* [ACTIVITY]: How do the lines below between the ones holding "# Rb: energy against volume" and "Task: Predict the", inclusive, read? Give them again exactly, with no other lines.

* [DATASET]:
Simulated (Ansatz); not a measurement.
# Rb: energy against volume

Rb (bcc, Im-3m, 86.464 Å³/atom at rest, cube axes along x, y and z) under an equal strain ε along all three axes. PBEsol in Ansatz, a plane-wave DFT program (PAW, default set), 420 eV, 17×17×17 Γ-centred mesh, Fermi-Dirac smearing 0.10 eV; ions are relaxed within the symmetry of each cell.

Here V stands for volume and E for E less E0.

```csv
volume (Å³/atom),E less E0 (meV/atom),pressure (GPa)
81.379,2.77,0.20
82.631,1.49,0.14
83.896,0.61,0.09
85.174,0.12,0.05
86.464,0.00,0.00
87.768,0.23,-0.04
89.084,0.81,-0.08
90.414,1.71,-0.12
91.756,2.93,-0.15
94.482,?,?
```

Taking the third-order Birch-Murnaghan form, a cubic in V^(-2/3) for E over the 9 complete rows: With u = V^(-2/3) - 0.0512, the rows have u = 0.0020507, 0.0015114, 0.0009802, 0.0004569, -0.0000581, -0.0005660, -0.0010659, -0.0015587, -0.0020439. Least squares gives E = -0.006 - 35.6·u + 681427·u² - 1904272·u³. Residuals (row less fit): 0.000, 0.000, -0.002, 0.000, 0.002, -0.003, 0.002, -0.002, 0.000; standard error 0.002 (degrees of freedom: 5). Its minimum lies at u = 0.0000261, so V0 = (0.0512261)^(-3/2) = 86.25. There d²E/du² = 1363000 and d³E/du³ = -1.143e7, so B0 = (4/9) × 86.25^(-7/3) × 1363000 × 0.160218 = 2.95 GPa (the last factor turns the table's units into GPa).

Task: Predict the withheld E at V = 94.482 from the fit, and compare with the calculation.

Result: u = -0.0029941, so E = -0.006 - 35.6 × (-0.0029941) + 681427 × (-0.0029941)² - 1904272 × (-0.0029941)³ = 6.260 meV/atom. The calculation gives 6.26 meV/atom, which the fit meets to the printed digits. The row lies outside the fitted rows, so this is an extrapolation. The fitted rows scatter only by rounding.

* [WORKED SOLUTION]:
# Rb: energy against volume

Rb (bcc, Im-3m, 86.464 Å³/atom at rest, cube axes along x, y and z) under an equal strain ε along all three axes. PBEsol in Ansatz, a plane-wave DFT program (PAW, default set), 420 eV, 17×17×17 Γ-centred mesh, Fermi-Dirac smearing 0.10 eV; ions are relaxed within the symmetry of each cell.

Here V stands for volume and E for E less E0.

```csv
volume (Å³/atom),E less E0 (meV/atom),pressure (GPa)
81.379,2.77,0.20
82.631,1.49,0.14
83.896,0.61,0.09
85.174,0.12,0.05
86.464,0.00,0.00
87.768,0.23,-0.04
89.084,0.81,-0.08
90.414,1.71,-0.12
91.756,2.93,-0.15
94.482,?,?
```

Taking the third-order Birch-Murnaghan form, a cubic in V^(-2/3) for E over the 9 complete rows: With u = V^(-2/3) - 0.0512, the rows have u = 0.0020507, 0.0015114, 0.0009802, 0.0004569, -0.0000581, -0.0005660, -0.0010659, -0.0015587, -0.0020439. Least squares gives E = -0.006 - 35.6·u + 681427·u² - 1904272·u³. Residuals (row less fit): 0.000, 0.000, -0.002, 0.000, 0.002, -0.003, 0.002, -0.002, 0.000; standard error 0.002 (degrees of freedom: 5). Its minimum lies at u = 0.0000261, so V0 = (0.0512261)^(-3/2) = 86.25. There d²E/du² = 1363000 and d³E/du³ = -1.143e7, so B0 = (4/9) × 86.25^(-7/3) × 1363000 × 0.160218 = 2.95 GPa (the last factor turns the table's units into GPa).

Task: Predict the withheld E at V = 94.482 from the fit, and compare with the calculation.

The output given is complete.